For this exercise, restate word for word only the lines from the first line of the data to the line containing "Is it a metal".

☆ ☆ ☆ ☆ ☆ ☆ ☆

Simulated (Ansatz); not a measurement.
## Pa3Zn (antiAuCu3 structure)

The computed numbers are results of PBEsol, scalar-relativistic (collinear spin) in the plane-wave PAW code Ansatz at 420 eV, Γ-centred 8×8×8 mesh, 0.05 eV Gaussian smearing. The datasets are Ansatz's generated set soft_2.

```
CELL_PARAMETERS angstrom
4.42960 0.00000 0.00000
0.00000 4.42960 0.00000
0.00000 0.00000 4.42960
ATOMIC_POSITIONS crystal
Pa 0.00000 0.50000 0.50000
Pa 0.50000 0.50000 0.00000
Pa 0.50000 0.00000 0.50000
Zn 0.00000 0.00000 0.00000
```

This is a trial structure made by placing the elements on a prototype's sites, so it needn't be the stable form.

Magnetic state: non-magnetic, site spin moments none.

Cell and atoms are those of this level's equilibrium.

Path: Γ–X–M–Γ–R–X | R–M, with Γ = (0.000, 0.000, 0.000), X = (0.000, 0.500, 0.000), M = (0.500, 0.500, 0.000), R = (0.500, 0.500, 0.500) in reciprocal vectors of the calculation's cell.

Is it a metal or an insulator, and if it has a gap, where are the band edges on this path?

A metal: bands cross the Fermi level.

☆ ☆ ☆ ☆ ☆ ☆ ☆

**Written reply:**
Simulated (Ansatz); not a measurement.
## Pa3Zn (antiAuCu3 structure)

The computed numbers are results of PBEsol, scalar-relativistic (collinear spin) in the plane-wave PAW code Ansatz at 420 eV, Γ-centred 8×8×8 mesh, 0.05 eV Gaussian smearing. The datasets are Ansatz's generated set soft_2.

```
CELL_PARAMETERS angstrom
4.42960 0.00000 0.00000
0.00000 4.42960 0.00000
0.00000 0.00000 4.42960
ATOMIC_POSITIONS crystal
Pa 0.00000 0.50000 0.50000
Pa 0.50000 0.50000 0.00000
Pa 0.50000 0.00000 0.50000
Zn 0.00000 0.00000 0.00000
```

This is a trial structure made by placing the elements on a prototype's sites, so it needn't be the stable form.

Magnetic state: non-magnetic, site spin moments none.

Cell and atoms are those of this level's equilibrium.

Path: Γ–X–M–Γ–R–X | R–M, with Γ = (0.000, 0.000, 0.000), X = (0.000, 0.500, 0.000), M = (0.500, 0.500, 0.000), R = (0.500, 0.500, 0.500) in reciprocal vectors of the calculation's cell.

Is it a metal or an insulator, and if it has a gap, where are the band edges on this path?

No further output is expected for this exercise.